WORK ITEM:
Exactly the lines from the start of the data below through the line containing "Wanted: the electron" must be returned, and no others.

== SUPPLIED ENTRIES ==
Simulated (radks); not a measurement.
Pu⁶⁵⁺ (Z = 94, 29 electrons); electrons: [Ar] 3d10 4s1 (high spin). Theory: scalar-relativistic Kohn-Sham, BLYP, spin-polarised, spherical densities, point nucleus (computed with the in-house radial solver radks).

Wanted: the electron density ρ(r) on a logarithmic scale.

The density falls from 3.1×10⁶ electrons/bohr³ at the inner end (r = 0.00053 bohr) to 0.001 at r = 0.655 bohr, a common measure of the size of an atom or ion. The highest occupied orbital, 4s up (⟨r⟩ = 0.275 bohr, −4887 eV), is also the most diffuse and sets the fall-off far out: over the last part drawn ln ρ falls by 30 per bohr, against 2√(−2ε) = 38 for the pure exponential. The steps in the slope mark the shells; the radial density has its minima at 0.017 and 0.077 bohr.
===

WRITTEN SOLUTION:
Simulated (radks); not a measurement.
Pu⁶⁵⁺ (Z = 94, 29 electrons); electrons: [Ar] 3d10 4s1 (high spin). Theory: scalar-relativistic Kohn-Sham, BLYP, spin-polarised, spherical densities, point nucleus (computed with the in-house radial solver radks).

Wanted: the electron density ρ(r) on a logarithmic scale.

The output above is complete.